Quote only the lines from the top of the listing below down to and including the line with "1.41 | -1.4 |".

-- Records provided follows --

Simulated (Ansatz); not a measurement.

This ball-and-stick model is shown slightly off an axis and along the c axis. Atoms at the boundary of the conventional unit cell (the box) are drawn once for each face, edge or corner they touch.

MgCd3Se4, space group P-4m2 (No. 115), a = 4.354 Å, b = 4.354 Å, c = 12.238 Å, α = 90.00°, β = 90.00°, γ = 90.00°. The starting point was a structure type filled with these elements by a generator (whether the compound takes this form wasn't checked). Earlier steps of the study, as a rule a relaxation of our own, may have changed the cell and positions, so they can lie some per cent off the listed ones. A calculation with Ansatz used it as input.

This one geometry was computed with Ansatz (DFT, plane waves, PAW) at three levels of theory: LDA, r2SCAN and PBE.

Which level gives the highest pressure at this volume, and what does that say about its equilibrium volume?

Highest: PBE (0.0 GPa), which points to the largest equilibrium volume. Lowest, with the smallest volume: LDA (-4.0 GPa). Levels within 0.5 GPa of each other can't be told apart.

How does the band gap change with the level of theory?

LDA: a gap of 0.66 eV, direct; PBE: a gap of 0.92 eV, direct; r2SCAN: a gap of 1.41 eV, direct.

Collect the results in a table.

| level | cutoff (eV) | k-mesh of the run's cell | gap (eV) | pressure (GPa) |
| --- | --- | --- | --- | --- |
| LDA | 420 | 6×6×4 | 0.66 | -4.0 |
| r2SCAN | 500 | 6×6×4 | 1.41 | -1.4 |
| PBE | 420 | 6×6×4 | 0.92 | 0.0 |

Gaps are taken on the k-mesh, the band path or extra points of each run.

-- Records provided concluded --

§ **Response area**:
Simulated (Ansatz); not a measurement.

This ball-and-stick model is shown slightly off an axis and along the c axis. Atoms at the boundary of the conventional unit cell (the box) are drawn once for each face, edge or corner they touch.

MgCd3Se4, space group P-4m2 (No. 115), a = 4.354 Å, b = 4.354 Å, c = 12.238 Å, α = 90.00°, β = 90.00°, γ = 90.00°. The starting point was a structure type filled with these elements by a generator (whether the compound takes this form wasn't checked). Earlier steps of the study, as a rule a relaxation of our own, may have changed the cell and positions, so they can lie some per cent off the listed ones. A calculation with Ansatz used it as input.

This one geometry was computed with Ansatz (DFT, plane waves, PAW) at three levels of theory: LDA, r2SCAN and PBE.

Which level gives the highest pressure at this volume, and what does that say about its equilibrium volume?

Highest: PBE (0.0 GPa), which points to the largest equilibrium volume. Lowest, with the smallest volume: LDA (-4.0 GPa). Levels within 0.5 GPa of each other can't be told apart.

How does the band gap change with the level of theory?

LDA: a gap of 0.66 eV, direct; PBE: a gap of 0.92 eV, direct; r2SCAN: a gap of 1.41 eV, direct.

Collect the results in a table.

| level | cutoff (eV) | k-mesh of the run's cell | gap (eV) | pressure (GPa) |
| --- | --- | --- | --- | --- |
| LDA | 420 | 6×6×4 | 0.66 | -4.0 |
| r2SCAN | 500 | 6×6×4 | 1.41 | -1.4 |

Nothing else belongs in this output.